**Work order:**
This exercise calls for the line with "Here is a VASP 6.6.1 calculation.", the line with "(2) 0.26 eV (least direct gap 0.35 eV).", and all lines between them in the material below, output exactly and with no other lines.

**Data under study:**
^^^^

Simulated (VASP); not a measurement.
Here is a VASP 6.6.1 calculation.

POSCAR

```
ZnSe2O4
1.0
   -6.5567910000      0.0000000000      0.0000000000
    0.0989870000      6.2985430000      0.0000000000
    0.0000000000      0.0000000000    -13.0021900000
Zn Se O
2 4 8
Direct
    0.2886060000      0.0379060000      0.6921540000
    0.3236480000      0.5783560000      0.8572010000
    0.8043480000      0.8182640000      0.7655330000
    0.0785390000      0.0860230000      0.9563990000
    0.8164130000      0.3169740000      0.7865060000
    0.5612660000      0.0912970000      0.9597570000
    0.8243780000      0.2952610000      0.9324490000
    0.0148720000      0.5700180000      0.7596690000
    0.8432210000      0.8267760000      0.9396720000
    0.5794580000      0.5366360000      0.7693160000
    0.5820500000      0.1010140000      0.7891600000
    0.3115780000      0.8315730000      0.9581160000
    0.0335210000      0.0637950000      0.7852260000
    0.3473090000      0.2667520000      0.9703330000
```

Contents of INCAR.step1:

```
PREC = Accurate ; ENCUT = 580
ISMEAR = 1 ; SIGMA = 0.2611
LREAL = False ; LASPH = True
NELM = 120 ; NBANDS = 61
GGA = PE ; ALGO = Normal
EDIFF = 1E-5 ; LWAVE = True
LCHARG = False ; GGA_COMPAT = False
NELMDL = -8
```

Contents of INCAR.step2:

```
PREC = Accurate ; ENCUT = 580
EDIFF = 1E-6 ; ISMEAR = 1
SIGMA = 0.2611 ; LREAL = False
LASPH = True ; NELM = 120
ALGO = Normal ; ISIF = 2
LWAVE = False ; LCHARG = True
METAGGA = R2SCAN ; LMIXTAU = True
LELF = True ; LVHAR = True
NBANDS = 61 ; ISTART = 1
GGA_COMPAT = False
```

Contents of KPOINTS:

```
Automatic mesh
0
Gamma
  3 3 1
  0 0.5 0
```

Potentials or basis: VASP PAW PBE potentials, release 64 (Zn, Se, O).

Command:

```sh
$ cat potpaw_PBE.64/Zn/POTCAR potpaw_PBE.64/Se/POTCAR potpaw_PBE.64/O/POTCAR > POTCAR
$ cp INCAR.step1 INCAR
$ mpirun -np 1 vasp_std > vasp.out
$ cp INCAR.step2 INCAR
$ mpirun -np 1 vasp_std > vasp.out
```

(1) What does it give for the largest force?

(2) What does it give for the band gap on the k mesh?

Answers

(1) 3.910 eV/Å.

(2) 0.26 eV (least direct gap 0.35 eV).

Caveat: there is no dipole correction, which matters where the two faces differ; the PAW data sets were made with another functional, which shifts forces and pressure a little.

^^^^

**Written reply:**
Here is a VASP 6.6.1 calculation.

POSCAR

```
ZnSe2O4
1.0
   -6.5567910000      0.0000000000      0.0000000000
    0.0989870000      6.2985430000      0.0000000000
    0.0000000000      0.0000000000    -13.0021900000
Zn Se O
2 4 8
Direct
    0.2886060000      0.0379060000      0.6921540000
    0.3236480000      0.5783560000      0.8572010000
    0.8043480000      0.8182640000      0.7655330000
    0.0785390000      0.0860230000      0.9563990000
    0.8164130000      0.3169740000      0.7865060000
    0.5612660000      0.0912970000      0.9597570000
    0.8243780000      0.2952610000      0.9324490000
    0.0148720000      0.5700180000      0.7596690000
    0.8432210000      0.8267760000      0.9396720000
    0.5794580000      0.5366360000      0.7693160000
    0.5820500000      0.1010140000      0.7891600000
    0.3115780000      0.8315730000      0.9581160000
    0.0335210000      0.0637950000      0.7852260000
    0.3473090000      0.2667520000      0.9703330000
```

Contents of INCAR.step1:

```
PREC = Accurate ; ENCUT = 580
ISMEAR = 1 ; SIGMA = 0.2611
LREAL = False ; LASPH = True
NELM = 120 ; NBANDS = 61
GGA = PE ; ALGO = Normal
EDIFF = 1E-5 ; LWAVE = True
LCHARG = False ; GGA_COMPAT = False
NELMDL = -8
```

Contents of INCAR.step2:

```
PREC = Accurate ; ENCUT = 580
EDIFF = 1E-6 ; ISMEAR = 1
SIGMA = 0.2611 ; LREAL = False
LASPH = True ; NELM = 120
ALGO = Normal ; ISIF = 2
LWAVE = False ; LCHARG = True
METAGGA = R2SCAN ; LMIXTAU = True
LELF = True ; LVHAR = True
NBANDS = 61 ; ISTART = 1
GGA_COMPAT = False
```

Contents of KPOINTS:

```
Automatic mesh
0
Gamma
  3 3 1
  0 0.5 0
```

Potentials or basis: VASP PAW PBE potentials, release 64 (Zn, Se, O).

Command:

```sh
$ cat potpaw_PBE.64/Zn/POTCAR potpaw_PBE.64/Se/POTCAR potpaw_PBE.64/O/POTCAR > POTCAR
$ cp INCAR.step1 INCAR
$ mpirun -np 1 vasp_std > vasp.out
$ cp INCAR.step2 INCAR
$ mpirun -np 1 vasp_std > vasp.out
```

(1) What does it give for the largest force?

(2) What does it give for the band gap on the k mesh?

Answers

(1) 3.910 eV/Å.

(2) 0.26 eV (least direct gap 0.35 eV).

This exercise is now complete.